TASK ITEM
Word for word, transcribe the material below from its first line to the line with "AgBr, molecule in", both included.

INFORMATION PROVIDED
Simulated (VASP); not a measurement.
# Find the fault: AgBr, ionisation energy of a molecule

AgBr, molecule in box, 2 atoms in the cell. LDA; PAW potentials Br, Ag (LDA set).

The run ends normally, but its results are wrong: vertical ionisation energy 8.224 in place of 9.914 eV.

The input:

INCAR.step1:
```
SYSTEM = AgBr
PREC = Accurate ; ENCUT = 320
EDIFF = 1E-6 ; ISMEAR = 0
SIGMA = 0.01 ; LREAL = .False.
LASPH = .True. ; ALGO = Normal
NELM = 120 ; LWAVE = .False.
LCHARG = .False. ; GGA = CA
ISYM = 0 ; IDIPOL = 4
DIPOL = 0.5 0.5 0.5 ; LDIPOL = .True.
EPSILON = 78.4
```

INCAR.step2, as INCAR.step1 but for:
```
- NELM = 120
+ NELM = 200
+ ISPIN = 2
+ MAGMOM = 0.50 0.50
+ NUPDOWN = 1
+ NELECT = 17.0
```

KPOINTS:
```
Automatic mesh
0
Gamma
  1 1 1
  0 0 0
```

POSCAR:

YOUR SOLUTION
Simulated (VASP); not a measurement.
# Find the fault: AgBr, ionisation energy of a molecule

AgBr, molecule in box, 2 atoms in the cell. LDA; PAW potentials Br, Ag (LDA set).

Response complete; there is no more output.